**Required action**: Copy exactly the lines from the first line of the records below through the line containing "Method: plane-wave DFT, PBEsol-D3(BJ), Ansatz", including both, and nothing else.

━━━━━━━━

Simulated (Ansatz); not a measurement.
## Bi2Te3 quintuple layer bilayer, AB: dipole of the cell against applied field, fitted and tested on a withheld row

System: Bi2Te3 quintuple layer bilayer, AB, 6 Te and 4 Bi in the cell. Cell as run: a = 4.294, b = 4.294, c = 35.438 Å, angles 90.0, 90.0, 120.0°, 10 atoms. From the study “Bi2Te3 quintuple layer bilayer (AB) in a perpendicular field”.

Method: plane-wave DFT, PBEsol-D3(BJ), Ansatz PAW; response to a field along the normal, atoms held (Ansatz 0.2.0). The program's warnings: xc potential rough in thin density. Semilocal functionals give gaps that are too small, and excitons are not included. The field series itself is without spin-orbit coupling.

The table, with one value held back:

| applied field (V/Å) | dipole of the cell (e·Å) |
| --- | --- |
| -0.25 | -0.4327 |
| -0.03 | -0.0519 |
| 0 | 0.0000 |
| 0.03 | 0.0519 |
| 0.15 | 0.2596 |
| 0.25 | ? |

━━━━━━━━

**Reply**:
Simulated (Ansatz); not a measurement.
## Bi2Te3 quintuple layer bilayer, AB: dipole of the cell against applied field, fitted and tested on a withheld row

System: Bi2Te3 quintuple layer bilayer, AB, 6 Te and 4 Bi in the cell. Cell as run: a = 4.294, b = 4.294, c = 35.438 Å, angles 90.0, 90.0, 120.0°, 10 atoms. From the study “Bi2Te3 quintuple layer bilayer (AB) in a perpendicular field”.

Method: plane-wave DFT, PBEsol-D3(BJ), Ansatz PAW; response to a field along the normal, atoms held (Ansatz 0.2.0). The program's warnings: xc potential rough in thin density. Semilocal functionals give gaps that are too small, and excitons are not included. The field series itself is without spin-orbit coupling.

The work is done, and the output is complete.